Information below:
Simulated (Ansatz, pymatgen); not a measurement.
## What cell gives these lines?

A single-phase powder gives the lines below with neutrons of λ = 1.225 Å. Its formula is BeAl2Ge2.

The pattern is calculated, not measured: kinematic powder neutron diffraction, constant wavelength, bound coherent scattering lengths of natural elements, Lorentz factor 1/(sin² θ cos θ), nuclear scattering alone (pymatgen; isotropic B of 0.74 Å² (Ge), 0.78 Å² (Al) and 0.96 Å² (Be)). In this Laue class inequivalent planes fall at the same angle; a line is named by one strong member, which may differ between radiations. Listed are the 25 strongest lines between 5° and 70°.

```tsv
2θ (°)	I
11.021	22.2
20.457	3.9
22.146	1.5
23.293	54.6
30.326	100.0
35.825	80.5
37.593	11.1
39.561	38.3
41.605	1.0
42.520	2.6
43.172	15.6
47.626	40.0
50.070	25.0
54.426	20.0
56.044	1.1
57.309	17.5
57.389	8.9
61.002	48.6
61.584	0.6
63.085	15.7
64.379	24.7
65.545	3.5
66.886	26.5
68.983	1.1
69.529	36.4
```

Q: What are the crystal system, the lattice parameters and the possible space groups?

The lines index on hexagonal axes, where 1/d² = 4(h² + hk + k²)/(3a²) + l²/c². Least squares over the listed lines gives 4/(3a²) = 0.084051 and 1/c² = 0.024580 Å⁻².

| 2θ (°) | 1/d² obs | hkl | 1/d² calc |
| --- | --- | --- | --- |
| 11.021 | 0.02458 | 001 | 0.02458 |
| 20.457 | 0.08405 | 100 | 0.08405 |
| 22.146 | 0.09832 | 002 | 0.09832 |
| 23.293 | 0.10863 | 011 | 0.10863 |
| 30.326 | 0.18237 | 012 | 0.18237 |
End of Information.

* _Task item_: All that is needed is the exact run of lines above from the line containing "002 | 0.09832 |" through the line containing "011 | 0.10863 |", both of them included.

* _Written answer_:
| 22.146 | 0.09832 | 002 | 0.09832 |
| 23.293 | 0.10863 | 011 | 0.10863 |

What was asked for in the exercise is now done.